▶ GIVEN RECORDS
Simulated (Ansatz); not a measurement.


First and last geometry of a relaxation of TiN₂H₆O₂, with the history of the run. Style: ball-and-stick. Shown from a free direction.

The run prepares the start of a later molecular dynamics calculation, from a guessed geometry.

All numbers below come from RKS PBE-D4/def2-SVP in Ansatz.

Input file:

▶ WORK INSTRUCTION
The records shown above are to be retyped exactly, with none omitted.

▶ WRITTEN RESPONSE
Simulated (Ansatz); not a measurement.


First and last geometry of a relaxation of TiN₂H₆O₂, with the history of the run. Style: ball-and-stick. Shown from a free direction.

The run prepares the start of a later molecular dynamics calculation, from a guessed geometry.

All numbers below come from RKS PBE-D4/def2-SVP in Ansatz.

Input file:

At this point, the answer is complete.